Within the entries below, find the portion that opens with the line containing "500 | 420 |" and closes with the line containing "Question: Which values does Ansatz return?". Retype that portion exactly and only.

*** Listed records

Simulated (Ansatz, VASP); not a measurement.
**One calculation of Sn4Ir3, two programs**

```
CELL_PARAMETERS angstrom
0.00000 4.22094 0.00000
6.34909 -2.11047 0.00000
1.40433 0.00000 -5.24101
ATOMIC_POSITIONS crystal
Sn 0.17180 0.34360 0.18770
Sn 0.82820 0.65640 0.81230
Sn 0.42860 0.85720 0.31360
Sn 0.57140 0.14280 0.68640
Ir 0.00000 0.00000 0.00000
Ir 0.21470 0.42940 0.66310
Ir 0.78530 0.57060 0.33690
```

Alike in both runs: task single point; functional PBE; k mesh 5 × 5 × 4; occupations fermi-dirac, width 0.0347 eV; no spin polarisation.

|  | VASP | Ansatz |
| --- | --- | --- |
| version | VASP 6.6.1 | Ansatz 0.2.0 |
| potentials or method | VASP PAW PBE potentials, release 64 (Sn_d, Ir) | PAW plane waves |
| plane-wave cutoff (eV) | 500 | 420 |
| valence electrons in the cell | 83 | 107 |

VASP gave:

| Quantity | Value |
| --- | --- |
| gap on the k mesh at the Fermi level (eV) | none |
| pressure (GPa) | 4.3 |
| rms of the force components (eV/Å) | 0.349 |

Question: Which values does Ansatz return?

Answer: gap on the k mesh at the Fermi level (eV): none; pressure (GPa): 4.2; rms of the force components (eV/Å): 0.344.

******

* _Solution_
| plane-wave cutoff (eV) | 500 | 420 |
| valence electrons in the cell | 83 | 107 |

VASP gave:

| Quantity | Value |
| --- | --- |
| gap on the k mesh at the Fermi level (eV) | none |
| pressure (GPa) | 4.3 |
| rms of the force components (eV/Å) | 0.349 |

Question: Which values does Ansatz return?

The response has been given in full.